##### Records supplied #####

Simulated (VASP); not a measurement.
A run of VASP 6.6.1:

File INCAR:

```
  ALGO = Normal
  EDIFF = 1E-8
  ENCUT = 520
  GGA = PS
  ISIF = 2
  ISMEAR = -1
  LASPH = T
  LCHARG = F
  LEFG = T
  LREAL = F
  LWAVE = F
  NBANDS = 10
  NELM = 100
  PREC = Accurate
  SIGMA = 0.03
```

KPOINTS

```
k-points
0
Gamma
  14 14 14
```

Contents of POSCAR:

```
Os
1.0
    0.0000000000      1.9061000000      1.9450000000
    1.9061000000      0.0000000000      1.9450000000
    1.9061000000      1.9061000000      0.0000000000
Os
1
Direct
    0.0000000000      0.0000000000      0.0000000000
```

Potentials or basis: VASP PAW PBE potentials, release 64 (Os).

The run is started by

#####

**Work instruction**: Transcribe all of the entries without alteration.

**Task solution**:
Simulated (VASP); not a measurement.
A run of VASP 6.6.1:

File INCAR:

```
  ALGO = Normal
  EDIFF = 1E-8
  ENCUT = 520
  GGA = PS
  ISIF = 2
  ISMEAR = -1
  LASPH = T
  LCHARG = F
  LEFG = T
  LREAL = F
  LWAVE = F
  NBANDS = 10
  NELM = 100
  PREC = Accurate
  SIGMA = 0.03
```

KPOINTS

```
k-points
0
Gamma
  14 14 14
```

Contents of POSCAR:

```
Os
1.0
    0.0000000000      1.9061000000      1.9450000000
    1.9061000000      0.0000000000      1.9450000000
    1.9061000000      1.9061000000      0.0000000000
Os
1
Direct
    0.0000000000      0.0000000000      0.0000000000
```

Potentials or basis: VASP PAW PBE potentials, release 64 (Os).

The run is started by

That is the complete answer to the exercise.